**DATA FOR ANALYSIS:**
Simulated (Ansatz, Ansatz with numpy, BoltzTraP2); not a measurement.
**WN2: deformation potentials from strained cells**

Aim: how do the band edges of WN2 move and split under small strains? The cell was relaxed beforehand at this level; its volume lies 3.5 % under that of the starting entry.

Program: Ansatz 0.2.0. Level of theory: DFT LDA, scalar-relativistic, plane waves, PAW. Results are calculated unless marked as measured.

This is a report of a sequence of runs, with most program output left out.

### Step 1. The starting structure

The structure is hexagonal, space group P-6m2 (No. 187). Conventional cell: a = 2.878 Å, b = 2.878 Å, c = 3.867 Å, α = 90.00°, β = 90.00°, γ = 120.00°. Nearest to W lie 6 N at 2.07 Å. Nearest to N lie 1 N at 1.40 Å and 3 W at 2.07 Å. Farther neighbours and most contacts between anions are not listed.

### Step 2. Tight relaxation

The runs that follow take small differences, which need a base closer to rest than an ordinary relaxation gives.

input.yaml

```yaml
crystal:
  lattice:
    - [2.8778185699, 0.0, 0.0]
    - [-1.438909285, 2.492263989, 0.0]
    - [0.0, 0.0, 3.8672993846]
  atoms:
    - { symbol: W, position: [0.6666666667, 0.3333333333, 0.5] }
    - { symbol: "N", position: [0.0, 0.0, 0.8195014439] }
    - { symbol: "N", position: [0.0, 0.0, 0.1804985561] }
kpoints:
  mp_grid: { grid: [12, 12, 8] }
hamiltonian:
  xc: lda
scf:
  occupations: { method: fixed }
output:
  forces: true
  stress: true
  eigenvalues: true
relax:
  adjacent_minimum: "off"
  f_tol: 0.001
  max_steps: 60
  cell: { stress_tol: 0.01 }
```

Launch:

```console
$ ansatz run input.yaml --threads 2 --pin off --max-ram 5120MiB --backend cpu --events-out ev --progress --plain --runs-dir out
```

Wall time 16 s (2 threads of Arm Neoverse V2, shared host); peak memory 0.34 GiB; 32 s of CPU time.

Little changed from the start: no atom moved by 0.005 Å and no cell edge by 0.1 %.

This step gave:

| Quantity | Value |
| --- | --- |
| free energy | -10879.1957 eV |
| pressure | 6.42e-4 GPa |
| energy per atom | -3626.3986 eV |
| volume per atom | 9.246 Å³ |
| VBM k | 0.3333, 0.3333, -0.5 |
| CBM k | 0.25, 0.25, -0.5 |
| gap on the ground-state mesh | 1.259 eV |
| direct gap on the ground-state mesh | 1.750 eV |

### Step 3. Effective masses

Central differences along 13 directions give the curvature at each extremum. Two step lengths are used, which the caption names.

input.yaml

**WORK INSTRUCTION:**
Using the entries above, return exactly the lines from the line with "6.42e-4 GPa |" to the line with "### Step 3. Effective masses", counting both of those lines.

**WRITTEN ANSWER:**
| pressure | 6.42e-4 GPa |
| energy per atom | -3626.3986 eV |
| volume per atom | 9.246 Å³ |
| VBM k | 0.3333, 0.3333, -0.5 |
| CBM k | 0.25, 0.25, -0.5 |
| gap on the ground-state mesh | 1.259 eV |
| direct gap on the ground-state mesh | 1.750 eV |

### Step 3. Effective masses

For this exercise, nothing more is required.